================

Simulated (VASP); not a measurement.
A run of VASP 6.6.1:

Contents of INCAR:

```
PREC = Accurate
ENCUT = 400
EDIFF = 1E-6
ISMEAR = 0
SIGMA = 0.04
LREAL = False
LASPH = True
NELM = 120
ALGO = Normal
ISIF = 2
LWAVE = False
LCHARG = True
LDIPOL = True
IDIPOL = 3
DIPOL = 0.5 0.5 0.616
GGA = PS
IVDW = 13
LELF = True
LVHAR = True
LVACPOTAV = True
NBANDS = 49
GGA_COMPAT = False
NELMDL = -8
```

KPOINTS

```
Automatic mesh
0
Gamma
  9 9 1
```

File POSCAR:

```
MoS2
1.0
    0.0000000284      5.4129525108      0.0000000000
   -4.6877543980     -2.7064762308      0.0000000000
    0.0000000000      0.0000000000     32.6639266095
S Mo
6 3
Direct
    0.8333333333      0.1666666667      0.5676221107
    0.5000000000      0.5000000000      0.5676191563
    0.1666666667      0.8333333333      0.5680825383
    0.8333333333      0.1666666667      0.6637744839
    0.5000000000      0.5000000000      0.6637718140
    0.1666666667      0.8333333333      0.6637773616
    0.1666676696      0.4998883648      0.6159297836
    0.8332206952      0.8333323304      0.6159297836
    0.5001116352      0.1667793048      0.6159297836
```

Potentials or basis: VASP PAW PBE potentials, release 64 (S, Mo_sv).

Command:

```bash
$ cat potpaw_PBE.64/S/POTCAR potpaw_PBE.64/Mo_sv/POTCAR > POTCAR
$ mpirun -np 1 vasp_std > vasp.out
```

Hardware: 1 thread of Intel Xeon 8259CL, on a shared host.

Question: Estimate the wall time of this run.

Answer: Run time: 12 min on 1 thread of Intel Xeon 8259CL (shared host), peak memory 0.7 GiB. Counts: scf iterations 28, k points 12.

================

Activity
Set down, unchanged, only those lines above that fall between the line with "Hardware: 1 thread" and the line with "Question: Estimate the wall time of this run.", the two end lines included.

Exercise solution
Hardware: 1 thread of Intel Xeon 8259CL, on a shared host.

Question: Estimate the wall time of this run.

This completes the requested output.